# [Input data]
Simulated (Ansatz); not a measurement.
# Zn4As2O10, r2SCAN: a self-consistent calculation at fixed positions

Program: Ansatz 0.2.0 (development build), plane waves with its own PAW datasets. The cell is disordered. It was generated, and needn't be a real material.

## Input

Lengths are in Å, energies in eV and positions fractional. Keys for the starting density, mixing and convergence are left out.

# [Work item]
Please reproduce all of the records exactly as they stand.

# [Written solution]
Simulated (Ansatz); not a measurement.
# Zn4As2O10, r2SCAN: a self-consistent calculation at fixed positions

Program: Ansatz 0.2.0 (development build), plane waves with its own PAW datasets. The cell is disordered. It was generated, and needn't be a real material.

## Input

Lengths are in Å, energies in eV and positions fractional. Keys for the starting density, mixing and convergence are left out.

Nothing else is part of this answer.